WORK ORDER: All of the data below must be repeated exactly.

= Beginning of Section =

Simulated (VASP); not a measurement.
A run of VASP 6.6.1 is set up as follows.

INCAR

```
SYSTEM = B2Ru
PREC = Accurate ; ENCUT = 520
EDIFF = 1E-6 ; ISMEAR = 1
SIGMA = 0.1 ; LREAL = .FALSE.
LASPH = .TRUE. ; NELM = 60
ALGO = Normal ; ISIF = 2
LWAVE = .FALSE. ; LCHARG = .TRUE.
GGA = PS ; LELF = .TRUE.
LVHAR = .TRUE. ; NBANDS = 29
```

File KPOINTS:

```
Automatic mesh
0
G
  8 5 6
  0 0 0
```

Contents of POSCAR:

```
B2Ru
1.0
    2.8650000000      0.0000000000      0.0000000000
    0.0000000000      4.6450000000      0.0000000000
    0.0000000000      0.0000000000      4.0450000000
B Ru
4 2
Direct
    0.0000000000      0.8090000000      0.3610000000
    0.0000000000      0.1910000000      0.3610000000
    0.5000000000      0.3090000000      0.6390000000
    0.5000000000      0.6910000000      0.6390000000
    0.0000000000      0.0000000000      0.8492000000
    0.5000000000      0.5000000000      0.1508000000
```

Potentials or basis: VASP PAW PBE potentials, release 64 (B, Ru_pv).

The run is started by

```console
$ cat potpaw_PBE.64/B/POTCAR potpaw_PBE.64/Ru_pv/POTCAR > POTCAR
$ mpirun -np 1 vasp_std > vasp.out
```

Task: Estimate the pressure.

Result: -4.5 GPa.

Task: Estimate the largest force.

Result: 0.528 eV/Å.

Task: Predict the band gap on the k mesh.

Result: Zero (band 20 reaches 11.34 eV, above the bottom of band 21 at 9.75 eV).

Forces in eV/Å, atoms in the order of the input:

= End of Section =

RESPONSE:
Simulated (VASP); not a measurement.
A run of VASP 6.6.1 is set up as follows.

INCAR

```
SYSTEM = B2Ru
PREC = Accurate ; ENCUT = 520
EDIFF = 1E-6 ; ISMEAR = 1
SIGMA = 0.1 ; LREAL = .FALSE.
LASPH = .TRUE. ; NELM = 60
ALGO = Normal ; ISIF = 2
LWAVE = .FALSE. ; LCHARG = .TRUE.
GGA = PS ; LELF = .TRUE.
LVHAR = .TRUE. ; NBANDS = 29
```

File KPOINTS:

```
Automatic mesh
0
G
  8 5 6
  0 0 0
```

Contents of POSCAR:

```
B2Ru
1.0
    2.8650000000      0.0000000000      0.0000000000
    0.0000000000      4.6450000000      0.0000000000
    0.0000000000      0.0000000000      4.0450000000
B Ru
4 2
Direct
    0.0000000000      0.8090000000      0.3610000000
    0.0000000000      0.1910000000      0.3610000000
    0.5000000000      0.3090000000      0.6390000000
    0.5000000000      0.6910000000      0.6390000000
    0.0000000000      0.0000000000      0.8492000000
    0.5000000000      0.5000000000      0.1508000000
```

Potentials or basis: VASP PAW PBE potentials, release 64 (B, Ru_pv).

The run is started by

```console
$ cat potpaw_PBE.64/B/POTCAR potpaw_PBE.64/Ru_pv/POTCAR > POTCAR
$ mpirun -np 1 vasp_std > vasp.out
```

Task: Estimate the pressure.

Result: -4.5 GPa.

Task: Estimate the largest force.

Result: 0.528 eV/Å.

Task: Predict the band gap on the k mesh.

Result: Zero (band 20 reaches 11.34 eV, above the bottom of band 21 at 9.75 eV).

Forces in eV/Å, atoms in the order of the input:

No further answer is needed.